*** Begin section ***

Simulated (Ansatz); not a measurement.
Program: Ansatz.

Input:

*** End section ***

Assigned task -
Take the material above and print all of it exactly.

Your solution -
Simulated (Ansatz); not a measurement.
Program: Ansatz.

Input:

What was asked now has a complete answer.